Assignment.
Copy precisely the first line of the material below and every later line, stopping with the line that contains "### Question".

Records supplied.
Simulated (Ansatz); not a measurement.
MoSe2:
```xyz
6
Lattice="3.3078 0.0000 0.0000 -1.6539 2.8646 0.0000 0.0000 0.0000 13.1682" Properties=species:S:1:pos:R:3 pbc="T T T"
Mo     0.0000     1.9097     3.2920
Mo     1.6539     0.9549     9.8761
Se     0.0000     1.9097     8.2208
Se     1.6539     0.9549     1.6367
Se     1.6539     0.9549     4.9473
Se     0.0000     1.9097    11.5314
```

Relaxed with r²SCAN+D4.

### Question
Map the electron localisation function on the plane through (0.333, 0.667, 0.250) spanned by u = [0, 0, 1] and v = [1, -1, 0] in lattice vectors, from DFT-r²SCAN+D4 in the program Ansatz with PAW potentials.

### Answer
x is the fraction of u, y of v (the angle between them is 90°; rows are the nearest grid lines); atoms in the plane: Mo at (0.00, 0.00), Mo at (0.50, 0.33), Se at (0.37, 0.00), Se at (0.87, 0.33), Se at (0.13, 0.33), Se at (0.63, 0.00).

Response area.
Simulated (Ansatz); not a measurement.
MoSe2:
```xyz
6
Lattice="3.3078 0.0000 0.0000 -1.6539 2.8646 0.0000 0.0000 0.0000 13.1682" Properties=species:S:1:pos:R:3 pbc="T T T"
Mo     0.0000     1.9097     3.2920
Mo     1.6539     0.9549     9.8761
Se     0.0000     1.9097     8.2208
Se     1.6539     0.9549     1.6367
Se     1.6539     0.9549     4.9473
Se     0.0000     1.9097    11.5314
```

Relaxed with r²SCAN+D4.

### Question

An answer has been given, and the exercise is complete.